### Supplied data
──────

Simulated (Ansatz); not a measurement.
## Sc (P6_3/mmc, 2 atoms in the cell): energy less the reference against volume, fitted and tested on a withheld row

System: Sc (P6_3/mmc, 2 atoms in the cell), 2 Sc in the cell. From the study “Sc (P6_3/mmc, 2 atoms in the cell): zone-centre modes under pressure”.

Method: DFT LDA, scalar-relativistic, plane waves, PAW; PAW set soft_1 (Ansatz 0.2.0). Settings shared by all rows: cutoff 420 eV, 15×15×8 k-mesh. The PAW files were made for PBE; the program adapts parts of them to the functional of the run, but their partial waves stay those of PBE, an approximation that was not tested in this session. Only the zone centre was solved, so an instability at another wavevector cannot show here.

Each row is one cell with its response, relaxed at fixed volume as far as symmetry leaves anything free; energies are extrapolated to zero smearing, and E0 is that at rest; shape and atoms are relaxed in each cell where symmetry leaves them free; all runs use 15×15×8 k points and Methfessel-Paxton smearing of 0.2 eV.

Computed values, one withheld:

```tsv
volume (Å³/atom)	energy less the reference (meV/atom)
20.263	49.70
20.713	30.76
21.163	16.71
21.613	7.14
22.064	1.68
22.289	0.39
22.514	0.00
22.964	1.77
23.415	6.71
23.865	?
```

──────

### Work request
What is asked for is an exact copy of the lines above from the one containing "System: Sc (P6_3/mmc, 2" through the one containing "Method: DFT LDA, scalar-relativistic, plane", and only those.

### Written response
System: Sc (P6_3/mmc, 2 atoms in the cell), 2 Sc in the cell. From the study “Sc (P6_3/mmc, 2 atoms in the cell): zone-centre modes under pressure”.

Method: DFT LDA, scalar-relativistic, plane waves, PAW; PAW set soft_1 (Ansatz 0.2.0). Settings shared by all rows: cutoff 420 eV, 15×15×8 k-mesh. The PAW files were made for PBE; the program adapts parts of them to the functional of the run, but their partial waves stay those of PBE, an approximation that was not tested in this session. Only the zone centre was solved, so an instability at another wavevector cannot show here.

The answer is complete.